Stopping right after the line with "## LaCuS2: S-33 NMR of the central transition", please reproduce the material below exactly from its first line.

........

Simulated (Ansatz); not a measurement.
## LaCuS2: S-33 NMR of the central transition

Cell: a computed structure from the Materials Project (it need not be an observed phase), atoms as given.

........

**Your solution**
Simulated (Ansatz); not a measurement.
## LaCuS2: S-33 NMR of the central transition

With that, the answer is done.